Task item
Repeat only the lines running from the beginning of the material through the line that contains "The species is".

-- Material provided follows --

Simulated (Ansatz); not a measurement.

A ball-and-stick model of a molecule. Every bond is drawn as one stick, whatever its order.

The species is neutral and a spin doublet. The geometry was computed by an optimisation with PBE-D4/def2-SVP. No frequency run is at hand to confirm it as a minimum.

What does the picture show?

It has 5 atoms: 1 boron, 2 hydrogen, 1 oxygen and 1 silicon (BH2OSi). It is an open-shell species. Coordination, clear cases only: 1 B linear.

-- Material provided concluded --

Written solution
Simulated (Ansatz); not a measurement.

A ball-and-stick model of a molecule. Every bond is drawn as one stick, whatever its order.

The species is neutral and a spin doublet. The geometry was computed by an optimisation with PBE-D4/def2-SVP. No frequency run is at hand to confirm it as a minimum.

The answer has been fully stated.